Work request
The lines from the start of the data through the line with "Take YN in the" are to be returned verbatim; all later lines are to be omitted.

Data extracts
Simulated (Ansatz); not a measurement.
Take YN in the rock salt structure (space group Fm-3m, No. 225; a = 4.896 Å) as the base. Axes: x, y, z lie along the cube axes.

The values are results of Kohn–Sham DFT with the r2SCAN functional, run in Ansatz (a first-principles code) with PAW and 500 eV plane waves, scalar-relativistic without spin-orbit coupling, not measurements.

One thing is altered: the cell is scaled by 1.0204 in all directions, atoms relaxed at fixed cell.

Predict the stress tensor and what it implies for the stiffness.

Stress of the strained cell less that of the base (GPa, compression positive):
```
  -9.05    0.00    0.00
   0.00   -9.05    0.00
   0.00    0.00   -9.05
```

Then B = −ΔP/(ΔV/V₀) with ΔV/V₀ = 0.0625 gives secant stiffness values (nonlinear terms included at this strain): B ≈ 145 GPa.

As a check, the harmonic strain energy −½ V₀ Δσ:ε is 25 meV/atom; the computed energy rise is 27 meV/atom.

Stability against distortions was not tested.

Problem solution
Simulated (Ansatz); not a measurement.
Take YN in the rock salt structure (space group Fm-3m, No. 225; a = 4.896 Å) as the base. Axes: x, y, z lie along the cube axes.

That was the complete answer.